Start of SOURCE MATERIAL

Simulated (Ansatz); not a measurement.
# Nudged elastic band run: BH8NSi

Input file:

End of SOURCE MATERIAL

[WORK INSTRUCTION]
Retype every line up to and including the one that contains "# Nudged elastic band run: BH8NSi", beginning at the first line of the records, with no edits.

[REPLY]
Simulated (Ansatz); not a measurement.
# Nudged elastic band run: BH8NSi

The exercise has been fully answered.